*** Opening DATASET RECORDS ***

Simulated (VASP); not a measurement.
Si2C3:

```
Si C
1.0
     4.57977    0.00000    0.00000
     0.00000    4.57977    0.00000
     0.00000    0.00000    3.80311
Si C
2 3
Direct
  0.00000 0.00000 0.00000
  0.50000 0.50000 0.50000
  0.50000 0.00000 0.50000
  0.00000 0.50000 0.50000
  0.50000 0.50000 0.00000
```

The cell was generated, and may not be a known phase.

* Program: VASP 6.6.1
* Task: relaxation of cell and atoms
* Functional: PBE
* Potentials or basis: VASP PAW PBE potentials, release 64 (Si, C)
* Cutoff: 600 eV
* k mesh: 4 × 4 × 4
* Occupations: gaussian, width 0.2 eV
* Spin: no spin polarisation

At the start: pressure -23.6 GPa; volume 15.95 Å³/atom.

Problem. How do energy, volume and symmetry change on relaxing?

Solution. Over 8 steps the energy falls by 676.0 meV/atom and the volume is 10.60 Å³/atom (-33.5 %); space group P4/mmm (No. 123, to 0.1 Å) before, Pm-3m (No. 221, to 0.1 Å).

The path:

*** Closing DATASET RECORDS ***

* _BRIEF_
What is needed is a verbatim copy of the data, complete from first line to last.

* _EXERCISE RESULT_
Simulated (VASP); not a measurement.
Si2C3:

```
Si C
1.0
     4.57977    0.00000    0.00000
     0.00000    4.57977    0.00000
     0.00000    0.00000    3.80311
Si C
2 3
Direct
  0.00000 0.00000 0.00000
  0.50000 0.50000 0.50000
  0.50000 0.00000 0.50000
  0.00000 0.50000 0.50000
  0.50000 0.50000 0.00000
```

The cell was generated, and may not be a known phase.

* Program: VASP 6.6.1
* Task: relaxation of cell and atoms
* Functional: PBE
* Potentials or basis: VASP PAW PBE potentials, release 64 (Si, C)
* Cutoff: 600 eV
* k mesh: 4 × 4 × 4
* Occupations: gaussian, width 0.2 eV
* Spin: no spin polarisation

At the start: pressure -23.6 GPa; volume 15.95 Å³/atom.

Problem. How do energy, volume and symmetry change on relaxing?

Solution. Over 8 steps the energy falls by 676.0 meV/atom and the volume is 10.60 Å³/atom (-33.5 %); space group P4/mmm (No. 123, to 0.1 Å) before, Pm-3m (No. 221, to 0.1 Å).

The path:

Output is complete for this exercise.